### Action item
The answer must consist of every record, printed exactly as it stands.

_ _ _ _ _ _ _

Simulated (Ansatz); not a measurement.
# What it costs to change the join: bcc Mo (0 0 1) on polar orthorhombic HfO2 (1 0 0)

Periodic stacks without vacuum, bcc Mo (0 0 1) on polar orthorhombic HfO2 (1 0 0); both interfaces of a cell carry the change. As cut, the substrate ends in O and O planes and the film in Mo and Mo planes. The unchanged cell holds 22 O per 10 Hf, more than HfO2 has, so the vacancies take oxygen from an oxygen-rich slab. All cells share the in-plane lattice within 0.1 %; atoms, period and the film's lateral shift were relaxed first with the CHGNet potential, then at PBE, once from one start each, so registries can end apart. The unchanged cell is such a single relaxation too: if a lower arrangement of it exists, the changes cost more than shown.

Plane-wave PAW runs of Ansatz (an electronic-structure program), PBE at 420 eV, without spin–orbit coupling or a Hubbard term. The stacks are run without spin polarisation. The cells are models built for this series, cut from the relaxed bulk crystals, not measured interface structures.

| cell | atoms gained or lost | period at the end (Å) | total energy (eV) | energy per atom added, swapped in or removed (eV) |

_ _ _ _ _ _ _

### Exercise output
Simulated (Ansatz); not a measurement.
# What it costs to change the join: bcc Mo (0 0 1) on polar orthorhombic HfO2 (1 0 0)

Periodic stacks without vacuum, bcc Mo (0 0 1) on polar orthorhombic HfO2 (1 0 0); both interfaces of a cell carry the change. As cut, the substrate ends in O and O planes and the film in Mo and Mo planes. The unchanged cell holds 22 O per 10 Hf, more than HfO2 has, so the vacancies take oxygen from an oxygen-rich slab. All cells share the in-plane lattice within 0.1 %; atoms, period and the film's lateral shift were relaxed first with the CHGNet potential, then at PBE, once from one start each, so registries can end apart. The unchanged cell is such a single relaxation too: if a lower arrangement of it exists, the changes cost more than shown.

Plane-wave PAW runs of Ansatz (an electronic-structure program), PBE at 420 eV, without spin–orbit coupling or a Hubbard term. The stacks are run without spin polarisation. The cells are models built for this series, cut from the relaxed bulk crystals, not measured interface structures.

| cell | atoms gained or lost | period at the end (Å) | total energy (eV) | energy per atom added, swapped in or removed (eV) |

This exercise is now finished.